__Work instruction__
Below are some records. Return exactly the lines from the one containing "The runs, in" through the one containing "One table of", both included, and only those.

▼
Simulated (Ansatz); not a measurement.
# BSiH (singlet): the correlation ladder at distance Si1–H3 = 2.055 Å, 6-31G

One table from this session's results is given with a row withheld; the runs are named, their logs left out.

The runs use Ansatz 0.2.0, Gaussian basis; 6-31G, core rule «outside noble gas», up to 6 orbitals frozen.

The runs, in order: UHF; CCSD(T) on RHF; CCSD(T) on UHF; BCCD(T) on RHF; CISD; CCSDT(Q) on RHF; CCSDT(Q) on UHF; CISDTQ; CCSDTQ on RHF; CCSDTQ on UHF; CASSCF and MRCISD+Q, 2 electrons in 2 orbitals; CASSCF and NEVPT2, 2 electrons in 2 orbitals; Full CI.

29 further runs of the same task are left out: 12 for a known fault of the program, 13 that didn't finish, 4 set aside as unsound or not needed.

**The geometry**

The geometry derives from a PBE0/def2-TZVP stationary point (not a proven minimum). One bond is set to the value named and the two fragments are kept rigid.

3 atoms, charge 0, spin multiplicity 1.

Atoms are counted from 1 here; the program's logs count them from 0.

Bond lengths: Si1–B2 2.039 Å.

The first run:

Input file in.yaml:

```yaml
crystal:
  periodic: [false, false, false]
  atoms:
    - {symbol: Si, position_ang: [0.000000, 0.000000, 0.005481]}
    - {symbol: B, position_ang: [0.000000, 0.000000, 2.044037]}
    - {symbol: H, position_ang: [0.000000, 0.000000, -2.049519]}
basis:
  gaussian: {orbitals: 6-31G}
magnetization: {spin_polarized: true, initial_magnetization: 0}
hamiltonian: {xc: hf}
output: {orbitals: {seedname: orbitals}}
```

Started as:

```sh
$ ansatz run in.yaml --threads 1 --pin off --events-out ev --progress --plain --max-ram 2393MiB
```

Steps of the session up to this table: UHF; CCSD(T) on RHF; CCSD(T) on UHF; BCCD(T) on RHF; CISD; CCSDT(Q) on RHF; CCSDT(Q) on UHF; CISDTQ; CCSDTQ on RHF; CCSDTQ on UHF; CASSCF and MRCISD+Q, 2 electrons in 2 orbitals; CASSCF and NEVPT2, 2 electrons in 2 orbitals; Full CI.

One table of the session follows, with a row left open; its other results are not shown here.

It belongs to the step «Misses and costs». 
▲

__Answer area__
The runs, in order: UHF; CCSD(T) on RHF; CCSD(T) on UHF; BCCD(T) on RHF; CISD; CCSDT(Q) on RHF; CCSDT(Q) on UHF; CISDTQ; CCSDTQ on RHF; CCSDTQ on UHF; CASSCF and MRCISD+Q, 2 electrons in 2 orbitals; CASSCF and NEVPT2, 2 electrons in 2 orbitals; Full CI.

29 further runs of the same task are left out: 12 for a known fault of the program, 13 that didn't finish, 4 set aside as unsound or not needed.

**The geometry**

The geometry derives from a PBE0/def2-TZVP stationary point (not a proven minimum). One bond is set to the value named and the two fragments are kept rigid.

3 atoms, charge 0, spin multiplicity 1.

Atoms are counted from 1 here; the program's logs count them from 0.

Bond lengths: Si1–B2 2.039 Å.

The first run:

Input file in.yaml:

```yaml
crystal:
  periodic: [false, false, false]
  atoms:
    - {symbol: Si, position_ang: [0.000000, 0.000000, 0.005481]}
    - {symbol: B, position_ang: [0.000000, 0.000000, 2.044037]}
    - {symbol: H, position_ang: [0.000000, 0.000000, -2.049519]}
basis:
  gaussian: {orbitals: 6-31G}
magnetization: {spin_polarized: true, initial_magnetization: 0}
hamiltonian: {xc: hf}
output: {orbitals: {seedname: orbitals}}
```

Started as:

```sh
$ ansatz run in.yaml --threads 1 --pin off --events-out ev --progress --plain --max-ram 2393MiB
```

Steps of the session up to this table: UHF; CCSD(T) on RHF; CCSD(T) on UHF; BCCD(T) on RHF; CISD; CCSDT(Q) on RHF; CCSDT(Q) on UHF; CISDTQ; CCSDTQ on RHF; CCSDTQ on UHF; CASSCF and MRCISD+Q, 2 electrons in 2 orbitals; CASSCF and NEVPT2, 2 electrons in 2 orbitals; Full CI.

One table of the session follows, with a row left open; its other results are not shown here.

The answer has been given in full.